------------------------------------

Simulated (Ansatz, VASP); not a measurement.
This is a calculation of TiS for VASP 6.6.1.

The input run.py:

------------------------------------

## Action item
Write out each entry once more, exactly as it was given.

## Response area
Simulated (Ansatz, VASP); not a measurement.
This is a calculation of TiS for VASP 6.6.1.

The input run.py:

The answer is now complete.